*WORK TASK*. Each line below from the one containing "Born–Oppenheimer molecular dynamics" through the one containing "Langevin thermostat |" should be output exactly as it stands, and no other line should appear.

________________________________________
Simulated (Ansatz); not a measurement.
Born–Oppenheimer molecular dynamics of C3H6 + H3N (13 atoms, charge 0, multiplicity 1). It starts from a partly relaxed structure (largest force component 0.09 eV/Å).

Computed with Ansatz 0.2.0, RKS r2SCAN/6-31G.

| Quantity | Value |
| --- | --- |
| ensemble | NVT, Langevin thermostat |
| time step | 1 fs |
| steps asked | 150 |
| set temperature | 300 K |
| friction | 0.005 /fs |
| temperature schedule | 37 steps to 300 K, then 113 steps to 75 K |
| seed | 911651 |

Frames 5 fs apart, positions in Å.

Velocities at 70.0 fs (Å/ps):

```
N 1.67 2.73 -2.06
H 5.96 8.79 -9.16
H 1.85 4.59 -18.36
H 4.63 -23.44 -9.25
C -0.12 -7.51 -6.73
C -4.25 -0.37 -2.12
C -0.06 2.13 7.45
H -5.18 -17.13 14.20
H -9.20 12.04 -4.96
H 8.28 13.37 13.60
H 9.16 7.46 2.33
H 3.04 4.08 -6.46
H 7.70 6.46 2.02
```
________________________________________

*EXERCISE SOLUTION*.
Born–Oppenheimer molecular dynamics of C3H6 + H3N (13 atoms, charge 0, multiplicity 1). It starts from a partly relaxed structure (largest force component 0.09 eV/Å).

Computed with Ansatz 0.2.0, RKS r2SCAN/6-31G.

| Quantity | Value |
| --- | --- |
| ensemble | NVT, Langevin thermostat |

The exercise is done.